_____

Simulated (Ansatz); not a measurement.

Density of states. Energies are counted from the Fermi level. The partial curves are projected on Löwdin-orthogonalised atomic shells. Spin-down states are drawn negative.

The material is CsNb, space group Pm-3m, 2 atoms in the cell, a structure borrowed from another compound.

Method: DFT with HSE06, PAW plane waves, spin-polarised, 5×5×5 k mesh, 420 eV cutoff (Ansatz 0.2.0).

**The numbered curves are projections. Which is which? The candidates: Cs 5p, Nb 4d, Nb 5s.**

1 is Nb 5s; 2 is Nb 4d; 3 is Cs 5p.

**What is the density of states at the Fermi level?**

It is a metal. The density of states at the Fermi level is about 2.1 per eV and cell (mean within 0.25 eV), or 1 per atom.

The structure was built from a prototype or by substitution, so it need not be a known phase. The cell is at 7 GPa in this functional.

_____

### Work request
When you reach the line that contains "It is a metal.", stop; output it and every line before it from the start of the data, exactly as written.

### Task response
Simulated (Ansatz); not a measurement.

Density of states. Energies are counted from the Fermi level. The partial curves are projected on Löwdin-orthogonalised atomic shells. Spin-down states are drawn negative.

The material is CsNb, space group Pm-3m, 2 atoms in the cell, a structure borrowed from another compound.

Method: DFT with HSE06, PAW plane waves, spin-polarised, 5×5×5 k mesh, 420 eV cutoff (Ansatz 0.2.0).

**The numbered curves are projections. Which is which? The candidates: Cs 5p, Nb 4d, Nb 5s.**

1 is Nb 5s; 2 is Nb 4d; 3 is Cs 5p.

**What is the density of states at the Fermi level?**

It is a metal. The density of states at the Fermi level is about 2.1 per eV and cell (mean within 0.25 eV), or 1 per atom.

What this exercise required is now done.